§ **WORK ITEM**
Please repeat every line below exactly, from the first to the last.

▬▬▬▬▬▬

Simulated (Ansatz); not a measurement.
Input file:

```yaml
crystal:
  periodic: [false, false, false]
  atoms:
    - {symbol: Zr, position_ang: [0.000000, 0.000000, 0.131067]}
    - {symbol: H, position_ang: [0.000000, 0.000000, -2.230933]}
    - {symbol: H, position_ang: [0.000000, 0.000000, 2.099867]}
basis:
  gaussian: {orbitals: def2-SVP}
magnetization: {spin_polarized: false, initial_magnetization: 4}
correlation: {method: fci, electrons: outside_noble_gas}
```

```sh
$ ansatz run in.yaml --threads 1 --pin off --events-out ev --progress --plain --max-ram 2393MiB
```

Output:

▬▬▬▬▬▬

§ **EXERCISE RESULT**
Simulated (Ansatz); not a measurement.
Input file:

```yaml
crystal:
  periodic: [false, false, false]
  atoms:
    - {symbol: Zr, position_ang: [0.000000, 0.000000, 0.131067]}
    - {symbol: H, position_ang: [0.000000, 0.000000, -2.230933]}
    - {symbol: H, position_ang: [0.000000, 0.000000, 2.099867]}
basis:
  gaussian: {orbitals: def2-SVP}
magnetization: {spin_polarized: false, initial_magnetization: 4}
correlation: {method: fci, electrons: outside_noble_gas}
```

```sh
$ ansatz run in.yaml --threads 1 --pin off --events-out ev --progress --plain --max-ram 2393MiB
```

Output:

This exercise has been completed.